:: Brief ::
Please restate exactly what appears in the records below from the first line to the line where "Solution. Means: s" is, that line included.

........

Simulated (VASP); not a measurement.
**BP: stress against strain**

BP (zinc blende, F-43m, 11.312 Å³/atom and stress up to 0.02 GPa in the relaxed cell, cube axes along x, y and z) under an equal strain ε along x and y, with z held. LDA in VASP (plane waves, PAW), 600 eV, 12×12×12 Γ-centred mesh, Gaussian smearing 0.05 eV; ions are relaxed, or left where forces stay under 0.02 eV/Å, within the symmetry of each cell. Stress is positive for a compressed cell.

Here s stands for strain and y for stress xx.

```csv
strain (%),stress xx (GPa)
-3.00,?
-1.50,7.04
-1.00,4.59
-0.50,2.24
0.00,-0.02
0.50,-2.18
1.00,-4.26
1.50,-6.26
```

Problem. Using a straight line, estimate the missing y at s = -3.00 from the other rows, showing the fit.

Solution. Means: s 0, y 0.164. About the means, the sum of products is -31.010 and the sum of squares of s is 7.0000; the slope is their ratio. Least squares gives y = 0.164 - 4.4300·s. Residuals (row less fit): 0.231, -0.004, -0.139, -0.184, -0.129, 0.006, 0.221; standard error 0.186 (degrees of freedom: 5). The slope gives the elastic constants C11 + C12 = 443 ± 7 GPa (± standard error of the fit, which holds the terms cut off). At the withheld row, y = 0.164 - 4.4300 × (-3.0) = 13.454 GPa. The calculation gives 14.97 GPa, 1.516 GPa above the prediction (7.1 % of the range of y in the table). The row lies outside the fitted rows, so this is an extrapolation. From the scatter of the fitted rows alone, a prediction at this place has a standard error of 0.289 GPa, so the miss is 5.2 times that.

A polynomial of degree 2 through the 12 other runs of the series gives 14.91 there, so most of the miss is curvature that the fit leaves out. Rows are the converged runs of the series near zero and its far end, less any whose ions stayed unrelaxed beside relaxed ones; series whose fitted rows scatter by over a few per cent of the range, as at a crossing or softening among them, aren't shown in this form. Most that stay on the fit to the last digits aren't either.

........

:: Exercise result ::
Simulated (VASP); not a measurement.
**BP: stress against strain**

BP (zinc blende, F-43m, 11.312 Å³/atom and stress up to 0.02 GPa in the relaxed cell, cube axes along x, y and z) under an equal strain ε along x and y, with z held. LDA in VASP (plane waves, PAW), 600 eV, 12×12×12 Γ-centred mesh, Gaussian smearing 0.05 eV; ions are relaxed, or left where forces stay under 0.02 eV/Å, within the symmetry of each cell. Stress is positive for a compressed cell.

Here s stands for strain and y for stress xx.

```csv
strain (%),stress xx (GPa)
-3.00,?
-1.50,7.04
-1.00,4.59
-0.50,2.24
0.00,-0.02
0.50,-2.18
1.00,-4.26
1.50,-6.26
```

Problem. Using a straight line, estimate the missing y at s = -3.00 from the other rows, showing the fit.

Solution. Means: s 0, y 0.164. About the means, the sum of products is -31.010 and the sum of squares of s is 7.0000; the slope is their ratio. Least squares gives y = 0.164 - 4.4300·s. Residuals (row less fit): 0.231, -0.004, -0.139, -0.184, -0.129, 0.006, 0.221; standard error 0.186 (degrees of freedom: 5). The slope gives the elastic constants C11 + C12 = 443 ± 7 GPa (± standard error of the fit, which holds the terms cut off). At the withheld row, y = 0.164 - 4.4300 × (-3.0) = 13.454 GPa. The calculation gives 14.97 GPa, 1.516 GPa above the prediction (7.1 % of the range of y in the table). The row lies outside the fitted rows, so this is an extrapolation. From the scatter of the fitted rows alone, a prediction at this place has a standard error of 0.289 GPa, so the miss is 5.2 times that.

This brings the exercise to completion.